** Opening PROVIDED DATA block **

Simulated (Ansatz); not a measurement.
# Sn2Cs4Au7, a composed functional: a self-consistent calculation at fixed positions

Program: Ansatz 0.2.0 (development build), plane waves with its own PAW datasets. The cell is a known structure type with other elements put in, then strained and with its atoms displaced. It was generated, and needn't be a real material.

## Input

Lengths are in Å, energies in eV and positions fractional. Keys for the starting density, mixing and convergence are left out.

** Closing PROVIDED DATA block **

WORK TASK:
Only the lines from the opening of the material through the line with "# Sn2Cs4Au7, a" should be echoed, exactly as written.

YOUR SOLUTION:
Simulated (Ansatz); not a measurement.
# Sn2Cs4Au7, a composed functional: a self-consistent calculation at fixed positions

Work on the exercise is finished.